[[ SOURCE MATERIAL open ]]

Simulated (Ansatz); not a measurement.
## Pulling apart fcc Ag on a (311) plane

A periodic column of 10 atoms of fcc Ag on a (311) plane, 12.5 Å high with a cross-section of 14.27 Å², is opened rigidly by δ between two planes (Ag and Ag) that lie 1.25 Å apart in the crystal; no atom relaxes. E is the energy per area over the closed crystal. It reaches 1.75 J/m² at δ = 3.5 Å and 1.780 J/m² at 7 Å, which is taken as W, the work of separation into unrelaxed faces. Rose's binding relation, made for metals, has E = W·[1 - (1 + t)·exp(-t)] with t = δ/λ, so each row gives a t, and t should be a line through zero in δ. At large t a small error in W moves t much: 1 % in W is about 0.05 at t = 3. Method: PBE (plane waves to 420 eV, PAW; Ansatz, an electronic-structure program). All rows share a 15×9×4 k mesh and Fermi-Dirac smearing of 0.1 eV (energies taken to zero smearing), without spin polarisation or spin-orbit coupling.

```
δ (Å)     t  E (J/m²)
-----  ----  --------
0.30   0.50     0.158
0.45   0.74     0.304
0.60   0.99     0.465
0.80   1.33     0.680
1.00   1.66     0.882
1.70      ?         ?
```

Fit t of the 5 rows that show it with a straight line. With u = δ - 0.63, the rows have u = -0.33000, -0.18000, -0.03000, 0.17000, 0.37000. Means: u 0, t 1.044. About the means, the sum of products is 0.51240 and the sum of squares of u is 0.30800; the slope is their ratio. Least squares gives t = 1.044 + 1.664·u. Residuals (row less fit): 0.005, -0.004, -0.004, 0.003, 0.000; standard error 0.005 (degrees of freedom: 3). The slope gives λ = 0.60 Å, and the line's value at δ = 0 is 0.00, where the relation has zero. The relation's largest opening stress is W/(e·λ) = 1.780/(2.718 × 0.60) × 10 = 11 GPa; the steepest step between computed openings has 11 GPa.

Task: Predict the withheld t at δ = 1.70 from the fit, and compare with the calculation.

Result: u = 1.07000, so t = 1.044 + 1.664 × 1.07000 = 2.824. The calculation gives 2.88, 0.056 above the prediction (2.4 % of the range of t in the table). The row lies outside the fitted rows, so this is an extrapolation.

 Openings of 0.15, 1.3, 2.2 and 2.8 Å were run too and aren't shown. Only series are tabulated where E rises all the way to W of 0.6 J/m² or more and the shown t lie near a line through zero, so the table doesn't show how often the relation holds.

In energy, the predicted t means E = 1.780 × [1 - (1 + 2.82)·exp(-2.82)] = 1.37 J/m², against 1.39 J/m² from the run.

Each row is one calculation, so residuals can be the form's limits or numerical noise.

[[ SOURCE MATERIAL closed ]]

Each line from the top of the records through the one with "Task: Predict the" should be returned exactly. Leave out everything else.

### EXERCISE SOLUTION:
Simulated (Ansatz); not a measurement.
## Pulling apart fcc Ag on a (311) plane

A periodic column of 10 atoms of fcc Ag on a (311) plane, 12.5 Å high with a cross-section of 14.27 Å², is opened rigidly by δ between two planes (Ag and Ag) that lie 1.25 Å apart in the crystal; no atom relaxes. E is the energy per area over the closed crystal. It reaches 1.75 J/m² at δ = 3.5 Å and 1.780 J/m² at 7 Å, which is taken as W, the work of separation into unrelaxed faces. Rose's binding relation, made for metals, has E = W·[1 - (1 + t)·exp(-t)] with t = δ/λ, so each row gives a t, and t should be a line through zero in δ. At large t a small error in W moves t much: 1 % in W is about 0.05 at t = 3. Method: PBE (plane waves to 420 eV, PAW; Ansatz, an electronic-structure program). All rows share a 15×9×4 k mesh and Fermi-Dirac smearing of 0.1 eV (energies taken to zero smearing), without spin polarisation or spin-orbit coupling.

```
δ (Å)     t  E (J/m²)
-----  ----  --------
0.30   0.50     0.158
0.45   0.74     0.304
0.60   0.99     0.465
0.80   1.33     0.680
1.00   1.66     0.882
1.70      ?         ?
```

Fit t of the 5 rows that show it with a straight line. With u = δ - 0.63, the rows have u = -0.33000, -0.18000, -0.03000, 0.17000, 0.37000. Means: u 0, t 1.044. About the means, the sum of products is 0.51240 and the sum of squares of u is 0.30800; the slope is their ratio. Least squares gives t = 1.044 + 1.664·u. Residuals (row less fit): 0.005, -0.004, -0.004, 0.003, 0.000; standard error 0.005 (degrees of freedom: 3). The slope gives λ = 0.60 Å, and the line's value at δ = 0 is 0.00, where the relation has zero. The relation's largest opening stress is W/(e·λ) = 1.780/(2.718 × 0.60) × 10 = 11 GPa; the steepest step between computed openings has 11 GPa.

Task: Predict the withheld t at δ = 1.70 from the fit, and compare with the calculation.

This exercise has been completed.